• **Provided data**
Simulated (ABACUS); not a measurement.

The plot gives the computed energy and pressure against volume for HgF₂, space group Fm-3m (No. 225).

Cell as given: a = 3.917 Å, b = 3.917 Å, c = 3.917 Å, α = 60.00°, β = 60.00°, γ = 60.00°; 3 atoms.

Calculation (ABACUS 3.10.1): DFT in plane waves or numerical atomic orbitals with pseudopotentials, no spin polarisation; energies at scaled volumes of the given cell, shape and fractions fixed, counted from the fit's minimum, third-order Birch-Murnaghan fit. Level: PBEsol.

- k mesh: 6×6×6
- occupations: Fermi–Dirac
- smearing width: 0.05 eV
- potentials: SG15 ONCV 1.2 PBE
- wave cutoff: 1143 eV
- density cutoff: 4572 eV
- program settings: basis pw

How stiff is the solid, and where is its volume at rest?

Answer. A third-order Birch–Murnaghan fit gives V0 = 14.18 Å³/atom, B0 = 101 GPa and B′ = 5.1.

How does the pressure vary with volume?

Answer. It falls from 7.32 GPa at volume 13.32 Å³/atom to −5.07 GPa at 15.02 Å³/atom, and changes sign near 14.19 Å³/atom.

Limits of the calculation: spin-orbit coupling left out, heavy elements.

• **Work order**
Stop at the line containing "Answer. It falls". Please print exactly every line before it from the start of the records, plus that line itself, and nothing else.

• **Response box**
Simulated (ABACUS); not a measurement.

The plot gives the computed energy and pressure against volume for HgF₂, space group Fm-3m (No. 225).

Cell as given: a = 3.917 Å, b = 3.917 Å, c = 3.917 Å, α = 60.00°, β = 60.00°, γ = 60.00°; 3 atoms.

Calculation (ABACUS 3.10.1): DFT in plane waves or numerical atomic orbitals with pseudopotentials, no spin polarisation; energies at scaled volumes of the given cell, shape and fractions fixed, counted from the fit's minimum, third-order Birch-Murnaghan fit. Level: PBEsol.

- k mesh: 6×6×6
- occupations: Fermi–Dirac
- smearing width: 0.05 eV
- potentials: SG15 ONCV 1.2 PBE
- wave cutoff: 1143 eV
- density cutoff: 4572 eV
- program settings: basis pw

How stiff is the solid, and where is its volume at rest?

Answer. A third-order Birch–Murnaghan fit gives V0 = 14.18 Å³/atom, B0 = 101 GPa and B′ = 5.1.

How does the pressure vary with volume?

Answer. It falls from 7.32 GPa at volume 13.32 Å³/atom to −5.07 GPa at 15.02 Å³/atom, and changes sign near 14.19 Å³/atom.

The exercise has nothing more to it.